-- INFORMATION SUPPLIED follows --

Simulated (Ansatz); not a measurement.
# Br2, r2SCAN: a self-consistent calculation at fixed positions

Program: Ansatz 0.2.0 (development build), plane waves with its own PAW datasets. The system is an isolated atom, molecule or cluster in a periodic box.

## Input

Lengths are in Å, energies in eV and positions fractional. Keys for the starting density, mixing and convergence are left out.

-- INFORMATION SUPPLIED concluded --

• _WORK INSTRUCTION_:
Give every part of the material again, exactly as written.

• _WRITTEN RESPONSE_:
Simulated (Ansatz); not a measurement.
# Br2, r2SCAN: a self-consistent calculation at fixed positions

Program: Ansatz 0.2.0 (development build), plane waves with its own PAW datasets. The system is an isolated atom, molecule or cluster in a periodic box.

## Input

Lengths are in Å, energies in eV and positions fractional. Keys for the starting density, mixing and convergence are left out.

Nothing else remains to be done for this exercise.